Action item:
Set the records down again in full, with every word kept.

··· Dataset extract ···
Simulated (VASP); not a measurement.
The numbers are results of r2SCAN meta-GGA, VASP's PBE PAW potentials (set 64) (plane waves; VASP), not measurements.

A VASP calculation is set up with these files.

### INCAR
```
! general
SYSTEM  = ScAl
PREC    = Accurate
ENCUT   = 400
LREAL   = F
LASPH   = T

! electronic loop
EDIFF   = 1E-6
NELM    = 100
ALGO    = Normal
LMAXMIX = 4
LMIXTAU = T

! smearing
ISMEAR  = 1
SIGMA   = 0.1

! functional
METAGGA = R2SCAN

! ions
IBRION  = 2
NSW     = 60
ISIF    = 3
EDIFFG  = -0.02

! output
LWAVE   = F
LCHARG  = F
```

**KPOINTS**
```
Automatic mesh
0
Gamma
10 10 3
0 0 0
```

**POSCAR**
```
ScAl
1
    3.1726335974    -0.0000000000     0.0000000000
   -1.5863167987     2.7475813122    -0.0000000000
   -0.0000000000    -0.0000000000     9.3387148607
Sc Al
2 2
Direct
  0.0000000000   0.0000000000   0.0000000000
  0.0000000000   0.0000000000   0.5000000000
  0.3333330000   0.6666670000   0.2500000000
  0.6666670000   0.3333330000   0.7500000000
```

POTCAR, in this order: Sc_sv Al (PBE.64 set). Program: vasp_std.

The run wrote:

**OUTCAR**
···

Written response:
Simulated (VASP); not a measurement.
The numbers are results of r2SCAN meta-GGA, VASP's PBE PAW potentials (set 64) (plane waves; VASP), not measurements.

A VASP calculation is set up with these files.

### INCAR
```
! general
SYSTEM  = ScAl
PREC    = Accurate
ENCUT   = 400
LREAL   = F
LASPH   = T

! electronic loop
EDIFF   = 1E-6
NELM    = 100
ALGO    = Normal
LMAXMIX = 4
LMIXTAU = T

! smearing
ISMEAR  = 1
SIGMA   = 0.1

! functional
METAGGA = R2SCAN

! ions
IBRION  = 2
NSW     = 60
ISIF    = 3
EDIFFG  = -0.02

! output
LWAVE   = F
LCHARG  = F
```

**KPOINTS**
```
Automatic mesh
0
Gamma
10 10 3
0 0 0
```

**POSCAR**
```
ScAl
1
    3.1726335974    -0.0000000000     0.0000000000
   -1.5863167987     2.7475813122    -0.0000000000
   -0.0000000000    -0.0000000000     9.3387148607
Sc Al
2 2
Direct
  0.0000000000   0.0000000000   0.0000000000
  0.0000000000   0.0000000000   0.5000000000
  0.3333330000   0.6666670000   0.2500000000
  0.6666670000   0.3333330000   0.7500000000
```

POTCAR, in this order: Sc_sv Al (PBE.64 set). Program: vasp_std.

The run wrote:

**OUTCAR**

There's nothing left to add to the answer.